§ **Dataset extract**
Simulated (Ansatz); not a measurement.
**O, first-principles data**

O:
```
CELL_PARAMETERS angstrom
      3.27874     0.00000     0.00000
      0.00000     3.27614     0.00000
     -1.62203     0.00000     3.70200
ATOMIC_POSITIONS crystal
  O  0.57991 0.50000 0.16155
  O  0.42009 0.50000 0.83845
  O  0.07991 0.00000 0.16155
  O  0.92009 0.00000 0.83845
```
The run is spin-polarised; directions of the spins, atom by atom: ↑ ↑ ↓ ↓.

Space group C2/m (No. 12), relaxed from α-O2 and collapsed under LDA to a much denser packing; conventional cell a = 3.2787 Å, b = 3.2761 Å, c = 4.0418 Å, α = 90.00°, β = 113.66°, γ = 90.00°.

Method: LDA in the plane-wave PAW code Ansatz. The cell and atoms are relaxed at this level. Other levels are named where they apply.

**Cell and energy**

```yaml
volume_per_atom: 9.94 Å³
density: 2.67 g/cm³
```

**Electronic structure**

§ **Exercise**
Everything from the first line of the data through the line containing "Space group C2/m" should be echoed exactly. Add nothing.

§ **Exercise solution**
Simulated (Ansatz); not a measurement.
**O, first-principles data**

O:
```
CELL_PARAMETERS angstrom
      3.27874     0.00000     0.00000
      0.00000     3.27614     0.00000
     -1.62203     0.00000     3.70200
ATOMIC_POSITIONS crystal
  O  0.57991 0.50000 0.16155
  O  0.42009 0.50000 0.83845
  O  0.07991 0.00000 0.16155
  O  0.92009 0.00000 0.83845
```
The run is spin-polarised; directions of the spins, atom by atom: ↑ ↑ ↓ ↓.

Space group C2/m (No. 12), relaxed from α-O2 and collapsed under LDA to a much denser packing; conventional cell a = 3.2787 Å, b = 3.2761 Å, c = 4.0418 Å, α = 90.00°, β = 113.66°, γ = 90.00°.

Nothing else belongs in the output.